━━━━━━━━━━━━━━━━
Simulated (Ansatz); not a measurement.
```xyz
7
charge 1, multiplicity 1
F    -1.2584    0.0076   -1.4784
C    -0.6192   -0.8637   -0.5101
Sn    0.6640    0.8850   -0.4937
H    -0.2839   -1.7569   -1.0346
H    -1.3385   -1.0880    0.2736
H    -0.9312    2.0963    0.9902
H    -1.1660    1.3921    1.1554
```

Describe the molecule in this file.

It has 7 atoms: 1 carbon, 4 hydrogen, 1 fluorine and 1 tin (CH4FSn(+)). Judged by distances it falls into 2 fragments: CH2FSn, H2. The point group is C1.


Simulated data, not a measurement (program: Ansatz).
━━━━━━━━━━━━━━━━

### EXERCISE:
All lines from the first line of the listing above through the line containing "It has 7 atoms: 1" are to be retyped exactly. Leave out any other line.

### TASK OUTPUT:
Simulated (Ansatz); not a measurement.
```xyz
7
charge 1, multiplicity 1
F    -1.2584    0.0076   -1.4784
C    -0.6192   -0.8637   -0.5101
Sn    0.6640    0.8850   -0.4937
H    -0.2839   -1.7569   -1.0346
H    -1.3385   -1.0880    0.2736
H    -0.9312    2.0963    0.9902
H    -1.1660    1.3921    1.1554
```

Describe the molecule in this file.

It has 7 atoms: 1 carbon, 4 hydrogen, 1 fluorine and 1 tin (CH4FSn(+)). Judged by distances it falls into 2 fragments: CH2FSn, H2. The point group is C1.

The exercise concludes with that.